________

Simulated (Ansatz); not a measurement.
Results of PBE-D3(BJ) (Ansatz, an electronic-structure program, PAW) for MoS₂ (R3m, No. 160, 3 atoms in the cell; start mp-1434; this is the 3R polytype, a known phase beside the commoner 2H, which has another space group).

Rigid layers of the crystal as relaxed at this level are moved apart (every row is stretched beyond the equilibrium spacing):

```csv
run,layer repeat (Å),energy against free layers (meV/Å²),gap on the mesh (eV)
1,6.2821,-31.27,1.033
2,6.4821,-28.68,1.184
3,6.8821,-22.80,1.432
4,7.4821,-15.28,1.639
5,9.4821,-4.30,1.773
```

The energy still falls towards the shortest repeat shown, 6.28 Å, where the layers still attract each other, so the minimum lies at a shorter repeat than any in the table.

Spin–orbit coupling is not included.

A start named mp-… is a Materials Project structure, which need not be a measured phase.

________

__ACTIVITY__:
Could you transcribe the entries above word for word, from the line with "The energy still" down to the line with "Spin–orbit coupling is not included.", keeping both?

__ANSWER SECTION__:
The energy still falls towards the shortest repeat shown, 6.28 Å, where the layers still attract each other, so the minimum lies at a shorter repeat than any in the table.

Spin–orbit coupling is not included.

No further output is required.